▶
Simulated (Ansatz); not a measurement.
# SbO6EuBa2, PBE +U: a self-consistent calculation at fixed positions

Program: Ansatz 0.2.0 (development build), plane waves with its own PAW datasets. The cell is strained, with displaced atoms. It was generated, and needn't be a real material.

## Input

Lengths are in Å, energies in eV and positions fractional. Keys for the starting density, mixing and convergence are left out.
◀

* _BRIEF_
All of the entries above should be transcribed exactly, line for line.

* _TASK ANSWER_
Simulated (Ansatz); not a measurement.
# SbO6EuBa2, PBE +U: a self-consistent calculation at fixed positions

Program: Ansatz 0.2.0 (development build), plane waves with its own PAW datasets. The cell is strained, with displaced atoms. It was generated, and needn't be a real material.

## Input

Lengths are in Å, energies in eV and positions fractional. Keys for the starting density, mixing and convergence are left out.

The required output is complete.